## Activity
Take the records below and retype them line by line, from the first line through the one containing "### Which of the two is the end point?"; stop there.

## Data
[Start of Attachment]
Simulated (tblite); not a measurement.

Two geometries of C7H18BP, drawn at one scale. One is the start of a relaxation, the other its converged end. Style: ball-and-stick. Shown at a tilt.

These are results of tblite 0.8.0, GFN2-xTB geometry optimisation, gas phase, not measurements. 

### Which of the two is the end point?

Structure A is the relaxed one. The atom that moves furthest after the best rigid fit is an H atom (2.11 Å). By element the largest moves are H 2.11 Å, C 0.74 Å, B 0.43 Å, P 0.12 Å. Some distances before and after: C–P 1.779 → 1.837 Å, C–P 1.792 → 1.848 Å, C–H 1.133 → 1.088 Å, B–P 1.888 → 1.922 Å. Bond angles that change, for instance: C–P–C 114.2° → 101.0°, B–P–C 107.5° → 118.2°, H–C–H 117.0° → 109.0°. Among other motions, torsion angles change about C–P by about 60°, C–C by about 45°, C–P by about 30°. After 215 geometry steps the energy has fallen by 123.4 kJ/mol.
[End of Attachment]

## Response box
Simulated (tblite); not a measurement.

Two geometries of C7H18BP, drawn at one scale. One is the start of a relaxation, the other its converged end. Style: ball-and-stick. Shown at a tilt.

These are results of tblite 0.8.0, GFN2-xTB geometry optimisation, gas phase, not measurements. 

### Which of the two is the end point?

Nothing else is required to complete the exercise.